Work task:
Your task is to transcribe, without alteration, the lines from the top of the material below through the line bearing "- Free energy: -12937.7033", inclusive.

Record excerpts:
/---

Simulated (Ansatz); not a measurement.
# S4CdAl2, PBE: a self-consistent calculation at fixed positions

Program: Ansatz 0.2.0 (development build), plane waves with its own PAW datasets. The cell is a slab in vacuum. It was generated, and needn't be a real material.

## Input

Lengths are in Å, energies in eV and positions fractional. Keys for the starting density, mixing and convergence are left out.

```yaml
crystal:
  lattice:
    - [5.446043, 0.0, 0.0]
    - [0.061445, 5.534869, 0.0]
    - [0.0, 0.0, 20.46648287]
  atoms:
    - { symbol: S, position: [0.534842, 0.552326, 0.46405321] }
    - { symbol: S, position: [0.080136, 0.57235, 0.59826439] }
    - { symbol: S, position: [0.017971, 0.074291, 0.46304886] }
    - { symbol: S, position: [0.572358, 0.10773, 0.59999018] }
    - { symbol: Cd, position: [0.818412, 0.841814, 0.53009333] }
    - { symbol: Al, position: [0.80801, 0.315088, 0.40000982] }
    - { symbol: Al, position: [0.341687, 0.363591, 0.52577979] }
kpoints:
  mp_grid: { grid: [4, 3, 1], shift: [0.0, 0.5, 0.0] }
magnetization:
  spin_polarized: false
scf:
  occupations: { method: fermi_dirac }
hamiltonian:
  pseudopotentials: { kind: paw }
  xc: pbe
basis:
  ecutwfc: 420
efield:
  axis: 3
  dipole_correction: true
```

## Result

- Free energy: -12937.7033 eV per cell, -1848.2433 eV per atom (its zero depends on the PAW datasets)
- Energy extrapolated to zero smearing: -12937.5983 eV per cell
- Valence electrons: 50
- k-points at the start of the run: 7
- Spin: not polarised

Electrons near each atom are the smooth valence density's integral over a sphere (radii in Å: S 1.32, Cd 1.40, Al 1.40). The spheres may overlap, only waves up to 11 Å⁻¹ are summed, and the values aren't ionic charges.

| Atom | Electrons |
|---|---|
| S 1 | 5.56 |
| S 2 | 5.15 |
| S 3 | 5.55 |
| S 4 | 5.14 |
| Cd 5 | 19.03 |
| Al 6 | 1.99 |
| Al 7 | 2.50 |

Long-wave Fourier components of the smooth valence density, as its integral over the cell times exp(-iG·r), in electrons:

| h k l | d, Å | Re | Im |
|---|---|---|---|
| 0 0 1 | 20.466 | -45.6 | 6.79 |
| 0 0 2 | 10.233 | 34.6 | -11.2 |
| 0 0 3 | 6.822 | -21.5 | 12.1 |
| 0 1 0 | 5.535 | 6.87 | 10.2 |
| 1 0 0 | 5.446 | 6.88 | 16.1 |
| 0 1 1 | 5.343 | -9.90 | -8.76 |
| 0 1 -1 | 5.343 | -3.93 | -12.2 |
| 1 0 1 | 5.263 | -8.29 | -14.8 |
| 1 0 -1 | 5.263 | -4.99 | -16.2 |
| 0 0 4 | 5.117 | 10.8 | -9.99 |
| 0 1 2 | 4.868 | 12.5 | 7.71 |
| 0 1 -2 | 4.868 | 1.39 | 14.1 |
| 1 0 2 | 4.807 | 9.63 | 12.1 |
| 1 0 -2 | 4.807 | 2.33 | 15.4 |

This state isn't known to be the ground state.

\---

Problem solution:
Simulated (Ansatz); not a measurement.
# S4CdAl2, PBE: a self-consistent calculation at fixed positions

Program: Ansatz 0.2.0 (development build), plane waves with its own PAW datasets. The cell is a slab in vacuum. It was generated, and needn't be a real material.

## Input

Lengths are in Å, energies in eV and positions fractional. Keys for the starting density, mixing and convergence are left out.

```yaml
crystal:
  lattice:
    - [5.446043, 0.0, 0.0]
    - [0.061445, 5.534869, 0.0]
    - [0.0, 0.0, 20.46648287]
  atoms:
    - { symbol: S, position: [0.534842, 0.552326, 0.46405321] }
    - { symbol: S, position: [0.080136, 0.57235, 0.59826439] }
    - { symbol: S, position: [0.017971, 0.074291, 0.46304886] }
    - { symbol: S, position: [0.572358, 0.10773, 0.59999018] }
    - { symbol: Cd, position: [0.818412, 0.841814, 0.53009333] }
    - { symbol: Al, position: [0.80801, 0.315088, 0.40000982] }
    - { symbol: Al, position: [0.341687, 0.363591, 0.52577979] }
kpoints:
  mp_grid: { grid: [4, 3, 1], shift: [0.0, 0.5, 0.0] }
magnetization:
  spin_polarized: false
scf:
  occupations: { method: fermi_dirac }
hamiltonian:
  pseudopotentials: { kind: paw }
  xc: pbe
basis:
  ecutwfc: 420
efield:
  axis: 3
  dipole_correction: true
```

## Result

- Free energy: -12937.7033 eV per cell, -1848.2433 eV per atom (its zero depends on the PAW datasets)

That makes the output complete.